## TASK ITEM
Retype, word for word, each line between the lines holding "substitutions in Ba**" and "- Ba → Yb, shortest", inclusive, and leave the rest of the data alone.

—————

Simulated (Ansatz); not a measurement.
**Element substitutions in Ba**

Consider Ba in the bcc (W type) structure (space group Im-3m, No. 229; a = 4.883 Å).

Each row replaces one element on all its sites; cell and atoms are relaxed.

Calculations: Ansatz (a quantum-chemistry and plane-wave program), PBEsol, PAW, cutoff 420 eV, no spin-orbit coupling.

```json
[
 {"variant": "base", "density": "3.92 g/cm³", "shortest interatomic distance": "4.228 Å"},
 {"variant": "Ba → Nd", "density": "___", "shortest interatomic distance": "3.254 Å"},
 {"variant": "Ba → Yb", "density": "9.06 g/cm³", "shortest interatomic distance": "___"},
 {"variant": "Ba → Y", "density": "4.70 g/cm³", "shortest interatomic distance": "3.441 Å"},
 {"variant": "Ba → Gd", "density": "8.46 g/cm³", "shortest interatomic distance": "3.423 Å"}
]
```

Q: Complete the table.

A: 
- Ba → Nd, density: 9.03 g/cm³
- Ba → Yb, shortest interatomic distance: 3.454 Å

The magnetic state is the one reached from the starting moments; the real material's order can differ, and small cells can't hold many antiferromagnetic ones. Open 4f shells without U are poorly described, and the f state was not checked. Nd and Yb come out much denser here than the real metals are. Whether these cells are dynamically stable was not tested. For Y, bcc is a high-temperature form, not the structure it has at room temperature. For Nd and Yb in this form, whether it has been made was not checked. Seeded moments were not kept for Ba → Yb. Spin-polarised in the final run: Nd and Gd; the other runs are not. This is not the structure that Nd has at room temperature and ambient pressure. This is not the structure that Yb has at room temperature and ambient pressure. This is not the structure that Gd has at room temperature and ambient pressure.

—————

## EXERCISE SOLUTION
**Element substitutions in Ba**

Consider Ba in the bcc (W type) structure (space group Im-3m, No. 229; a = 4.883 Å).

Each row replaces one element on all its sites; cell and atoms are relaxed.

Calculations: Ansatz (a quantum-chemistry and plane-wave program), PBEsol, PAW, cutoff 420 eV, no spin-orbit coupling.

```json
[
 {"variant": "base", "density": "3.92 g/cm³", "shortest interatomic distance": "4.228 Å"},
 {"variant": "Ba → Nd", "density": "___", "shortest interatomic distance": "3.254 Å"},
 {"variant": "Ba → Yb", "density": "9.06 g/cm³", "shortest interatomic distance": "___"},
 {"variant": "Ba → Y", "density": "4.70 g/cm³", "shortest interatomic distance": "3.441 Å"},
 {"variant": "Ba → Gd", "density": "8.46 g/cm³", "shortest interatomic distance": "3.423 Å"}
]
```

Q: Complete the table.

A: 
- Ba → Nd, density: 9.03 g/cm³
- Ba → Yb, shortest interatomic distance: 3.454 Å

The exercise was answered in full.